BEGIN Data under study
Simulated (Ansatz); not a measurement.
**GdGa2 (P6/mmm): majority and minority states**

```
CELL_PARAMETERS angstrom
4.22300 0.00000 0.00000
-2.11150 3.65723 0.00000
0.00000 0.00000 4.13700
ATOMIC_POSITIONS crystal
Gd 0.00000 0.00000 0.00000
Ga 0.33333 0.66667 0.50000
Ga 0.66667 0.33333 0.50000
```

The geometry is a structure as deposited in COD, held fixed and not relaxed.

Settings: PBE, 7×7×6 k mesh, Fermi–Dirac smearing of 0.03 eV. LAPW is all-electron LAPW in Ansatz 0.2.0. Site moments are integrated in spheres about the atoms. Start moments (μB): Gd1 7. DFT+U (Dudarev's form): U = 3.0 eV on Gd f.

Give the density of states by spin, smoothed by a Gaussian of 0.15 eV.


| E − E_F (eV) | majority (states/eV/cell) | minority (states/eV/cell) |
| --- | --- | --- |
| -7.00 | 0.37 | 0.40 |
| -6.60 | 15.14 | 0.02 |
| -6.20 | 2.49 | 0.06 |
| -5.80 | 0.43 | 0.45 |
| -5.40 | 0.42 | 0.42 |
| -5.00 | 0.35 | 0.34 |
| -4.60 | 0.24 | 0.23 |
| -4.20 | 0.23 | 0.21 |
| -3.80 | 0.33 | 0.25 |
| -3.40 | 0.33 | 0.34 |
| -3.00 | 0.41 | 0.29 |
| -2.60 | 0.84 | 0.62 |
END Data under study

### Work item
What you return should match the entries above exactly.

### Response area
Simulated (Ansatz); not a measurement.
**GdGa2 (P6/mmm): majority and minority states**

```
CELL_PARAMETERS angstrom
4.22300 0.00000 0.00000
-2.11150 3.65723 0.00000
0.00000 0.00000 4.13700
ATOMIC_POSITIONS crystal
Gd 0.00000 0.00000 0.00000
Ga 0.33333 0.66667 0.50000
Ga 0.66667 0.33333 0.50000
```

The geometry is a structure as deposited in COD, held fixed and not relaxed.

Settings: PBE, 7×7×6 k mesh, Fermi–Dirac smearing of 0.03 eV. LAPW is all-electron LAPW in Ansatz 0.2.0. Site moments are integrated in spheres about the atoms. Start moments (μB): Gd1 7. DFT+U (Dudarev's form): U = 3.0 eV on Gd f.

Give the density of states by spin, smoothed by a Gaussian of 0.15 eV.


| E − E_F (eV) | majority (states/eV/cell) | minority (states/eV/cell) |
| --- | --- | --- |
| -7.00 | 0.37 | 0.40 |
| -6.60 | 15.14 | 0.02 |
| -6.20 | 2.49 | 0.06 |
| -5.80 | 0.43 | 0.45 |
| -5.40 | 0.42 | 0.42 |
| -5.00 | 0.35 | 0.34 |
| -4.60 | 0.24 | 0.23 |
| -4.20 | 0.23 | 0.21 |
| -3.80 | 0.33 | 0.25 |
| -3.40 | 0.33 | 0.34 |
| -3.00 | 0.41 | 0.29 |
| -2.60 | 0.84 | 0.62 |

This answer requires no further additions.